Work order: Below is a block of entries; repeat exactly the lines starting at the line that contains "Si started on" and ending at the line that contains "All numbers come", both included.

Record set:
[Start of Attachment]
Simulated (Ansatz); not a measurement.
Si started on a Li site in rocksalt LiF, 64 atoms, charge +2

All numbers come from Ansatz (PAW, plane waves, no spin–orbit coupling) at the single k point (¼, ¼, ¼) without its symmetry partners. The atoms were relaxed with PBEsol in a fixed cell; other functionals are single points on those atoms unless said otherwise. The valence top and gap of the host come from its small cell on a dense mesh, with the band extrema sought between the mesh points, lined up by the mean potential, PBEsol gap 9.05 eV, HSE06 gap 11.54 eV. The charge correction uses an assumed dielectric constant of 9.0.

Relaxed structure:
[End of Attachment]

Solution:
Si started on a Li site in rocksalt LiF, 64 atoms, charge +2

All numbers come from Ansatz (PAW, plane waves, no spin–orbit coupling) at the single k point (¼, ¼, ¼) without its symmetry partners. The atoms were relaxed with PBEsol in a fixed cell; other functionals are single points on those atoms unless said otherwise. The valence top and gap of the host come from its small cell on a dense mesh, with the band extrema sought between the mesh points, lined up by the mean potential, PBEsol gap 9.05 eV, HSE06 gap 11.54 eV. The charge correction uses an assumed dielectric constant of 9.0.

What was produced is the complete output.